- _WORK INSTRUCTION_: Stopping right after the line with "# A sublattice moved along a line in CdTe", please reproduce the material below exactly from its first line.

- _DATA RECORDS_:
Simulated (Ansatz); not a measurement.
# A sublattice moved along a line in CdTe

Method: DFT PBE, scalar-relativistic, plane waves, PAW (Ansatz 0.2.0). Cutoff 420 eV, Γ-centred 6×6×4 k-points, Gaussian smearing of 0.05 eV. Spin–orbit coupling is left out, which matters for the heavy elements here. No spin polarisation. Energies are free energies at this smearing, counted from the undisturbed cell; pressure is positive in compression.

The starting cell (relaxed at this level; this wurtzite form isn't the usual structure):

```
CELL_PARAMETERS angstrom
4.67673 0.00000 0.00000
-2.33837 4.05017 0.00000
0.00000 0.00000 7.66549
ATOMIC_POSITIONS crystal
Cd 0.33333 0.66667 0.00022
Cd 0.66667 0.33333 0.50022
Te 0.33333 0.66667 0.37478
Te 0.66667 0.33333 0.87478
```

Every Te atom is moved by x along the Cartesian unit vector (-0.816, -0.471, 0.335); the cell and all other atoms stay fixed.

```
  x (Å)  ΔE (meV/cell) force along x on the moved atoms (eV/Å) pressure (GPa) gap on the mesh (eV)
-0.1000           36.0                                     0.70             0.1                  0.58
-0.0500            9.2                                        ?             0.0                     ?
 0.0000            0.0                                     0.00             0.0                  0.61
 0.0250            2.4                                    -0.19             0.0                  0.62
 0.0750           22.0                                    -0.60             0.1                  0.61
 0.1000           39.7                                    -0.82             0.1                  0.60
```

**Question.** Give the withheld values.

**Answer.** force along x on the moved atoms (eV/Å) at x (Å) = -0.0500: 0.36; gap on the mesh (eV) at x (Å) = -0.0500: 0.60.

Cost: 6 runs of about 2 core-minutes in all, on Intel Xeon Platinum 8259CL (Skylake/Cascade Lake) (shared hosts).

- _WORKED SOLUTION_:
Simulated (Ansatz); not a measurement.
# A sublattice moved along a line in CdTe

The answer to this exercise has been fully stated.